------------
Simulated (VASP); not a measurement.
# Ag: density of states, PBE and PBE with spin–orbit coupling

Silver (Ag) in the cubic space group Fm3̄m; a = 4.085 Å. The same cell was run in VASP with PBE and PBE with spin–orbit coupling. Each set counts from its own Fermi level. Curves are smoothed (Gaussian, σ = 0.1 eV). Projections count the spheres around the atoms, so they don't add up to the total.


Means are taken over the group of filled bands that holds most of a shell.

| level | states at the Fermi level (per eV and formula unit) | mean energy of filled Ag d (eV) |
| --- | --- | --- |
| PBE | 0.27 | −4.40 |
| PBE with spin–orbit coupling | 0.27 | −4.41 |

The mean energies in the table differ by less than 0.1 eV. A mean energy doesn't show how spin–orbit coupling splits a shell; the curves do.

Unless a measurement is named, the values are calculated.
------------

Only the lines from the beginning of the material to the line containing "The mean energies" should be echoed, verbatim and in full.

[TASK SOLUTION]:
Simulated (VASP); not a measurement.
# Ag: density of states, PBE and PBE with spin–orbit coupling

Silver (Ag) in the cubic space group Fm3̄m; a = 4.085 Å. The same cell was run in VASP with PBE and PBE with spin–orbit coupling. Each set counts from its own Fermi level. Curves are smoothed (Gaussian, σ = 0.1 eV). Projections count the spheres around the atoms, so they don't add up to the total.


Means are taken over the group of filled bands that holds most of a shell.

| level | states at the Fermi level (per eV and formula unit) | mean energy of filled Ag d (eV) |
| --- | --- | --- |
| PBE | 0.27 | −4.40 |
| PBE with spin–orbit coupling | 0.27 | −4.41 |

The mean energies in the table differ by less than 0.1 eV. A mean energy doesn't show how spin–orbit coupling splits a shell; the curves do.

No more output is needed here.